WORK ORDER: Everything from the first line of the entries below through the line holding "Q: Predict the outcome." must be printed exactly as written.

RECORD EXCERPTS:
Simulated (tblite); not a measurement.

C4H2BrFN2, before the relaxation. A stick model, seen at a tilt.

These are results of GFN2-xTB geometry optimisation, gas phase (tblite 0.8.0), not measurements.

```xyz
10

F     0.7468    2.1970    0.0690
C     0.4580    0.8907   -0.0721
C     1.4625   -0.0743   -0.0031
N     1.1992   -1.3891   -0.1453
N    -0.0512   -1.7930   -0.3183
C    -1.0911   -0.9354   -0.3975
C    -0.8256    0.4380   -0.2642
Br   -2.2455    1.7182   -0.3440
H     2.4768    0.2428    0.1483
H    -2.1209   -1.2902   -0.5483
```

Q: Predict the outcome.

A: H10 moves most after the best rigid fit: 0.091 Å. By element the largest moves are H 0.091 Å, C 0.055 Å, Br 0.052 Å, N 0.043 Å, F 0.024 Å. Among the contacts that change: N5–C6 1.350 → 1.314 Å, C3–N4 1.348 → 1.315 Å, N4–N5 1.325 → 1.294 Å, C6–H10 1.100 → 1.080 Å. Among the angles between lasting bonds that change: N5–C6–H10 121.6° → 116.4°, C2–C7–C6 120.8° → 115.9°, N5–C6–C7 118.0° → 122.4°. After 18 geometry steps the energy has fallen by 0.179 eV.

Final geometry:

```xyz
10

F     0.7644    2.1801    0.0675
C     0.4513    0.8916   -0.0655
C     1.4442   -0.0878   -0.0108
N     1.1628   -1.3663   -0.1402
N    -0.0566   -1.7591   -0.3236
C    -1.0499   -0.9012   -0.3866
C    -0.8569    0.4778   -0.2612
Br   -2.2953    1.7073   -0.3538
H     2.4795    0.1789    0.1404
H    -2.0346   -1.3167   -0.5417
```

TASK ANSWER:
Simulated (tblite); not a measurement.

C4H2BrFN2, before the relaxation. A stick model, seen at a tilt.

These are results of GFN2-xTB geometry optimisation, gas phase (tblite 0.8.0), not measurements.

```xyz
10

F     0.7468    2.1970    0.0690
C     0.4580    0.8907   -0.0721
C     1.4625   -0.0743   -0.0031
N     1.1992   -1.3891   -0.1453
N    -0.0512   -1.7930   -0.3183
C    -1.0911   -0.9354   -0.3975
C    -0.8256    0.4380   -0.2642
Br   -2.2455    1.7182   -0.3440
H     2.4768    0.2428    0.1483
H    -2.1209   -1.2902   -0.5483
```

Q: Predict the outcome.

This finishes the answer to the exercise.